[Exercise data]:
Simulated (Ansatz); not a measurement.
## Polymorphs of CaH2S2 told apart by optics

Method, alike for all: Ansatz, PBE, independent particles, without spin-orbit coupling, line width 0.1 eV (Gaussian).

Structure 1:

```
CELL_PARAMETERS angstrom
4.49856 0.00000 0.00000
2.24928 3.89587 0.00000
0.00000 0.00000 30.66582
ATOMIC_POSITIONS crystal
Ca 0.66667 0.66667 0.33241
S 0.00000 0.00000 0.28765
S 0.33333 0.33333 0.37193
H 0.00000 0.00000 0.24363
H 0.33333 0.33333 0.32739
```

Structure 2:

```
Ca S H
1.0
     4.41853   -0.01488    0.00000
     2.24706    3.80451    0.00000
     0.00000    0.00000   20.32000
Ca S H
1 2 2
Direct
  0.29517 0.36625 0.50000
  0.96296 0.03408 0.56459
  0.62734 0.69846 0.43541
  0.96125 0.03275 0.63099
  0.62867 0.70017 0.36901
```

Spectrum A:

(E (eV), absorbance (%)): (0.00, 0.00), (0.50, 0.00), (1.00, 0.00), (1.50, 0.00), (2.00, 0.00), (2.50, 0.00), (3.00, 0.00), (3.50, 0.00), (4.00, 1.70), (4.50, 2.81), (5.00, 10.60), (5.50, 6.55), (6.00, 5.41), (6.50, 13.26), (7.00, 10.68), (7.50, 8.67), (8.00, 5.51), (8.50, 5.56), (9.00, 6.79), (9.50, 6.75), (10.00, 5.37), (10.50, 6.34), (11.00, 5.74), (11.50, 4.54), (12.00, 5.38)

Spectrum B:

[Task item]: Copy each line of the data above exactly as it appears.

[Written response]:
Simulated (Ansatz); not a measurement.
## Polymorphs of CaH2S2 told apart by optics

Method, alike for all: Ansatz, PBE, independent particles, without spin-orbit coupling, line width 0.1 eV (Gaussian).

Structure 1:

```
CELL_PARAMETERS angstrom
4.49856 0.00000 0.00000
2.24928 3.89587 0.00000
0.00000 0.00000 30.66582
ATOMIC_POSITIONS crystal
Ca 0.66667 0.66667 0.33241
S 0.00000 0.00000 0.28765
S 0.33333 0.33333 0.37193
H 0.00000 0.00000 0.24363
H 0.33333 0.33333 0.32739
```

Structure 2:

```
Ca S H
1.0
     4.41853   -0.01488    0.00000
     2.24706    3.80451    0.00000
     0.00000    0.00000   20.32000
Ca S H
1 2 2
Direct
  0.29517 0.36625 0.50000
  0.96296 0.03408 0.56459
  0.62734 0.69846 0.43541
  0.96125 0.03275 0.63099
  0.62867 0.70017 0.36901
```

Spectrum A:

(E (eV), absorbance (%)): (0.00, 0.00), (0.50, 0.00), (1.00, 0.00), (1.50, 0.00), (2.00, 0.00), (2.50, 0.00), (3.00, 0.00), (3.50, 0.00), (4.00, 1.70), (4.50, 2.81), (5.00, 10.60), (5.50, 6.55), (6.00, 5.41), (6.50, 13.26), (7.00, 10.68), (7.50, 8.67), (8.00, 5.51), (8.50, 5.56), (9.00, 6.79), (9.50, 6.75), (10.00, 5.37), (10.50, 6.34), (11.00, 5.74), (11.50, 4.54), (12.00, 5.38)

Spectrum B:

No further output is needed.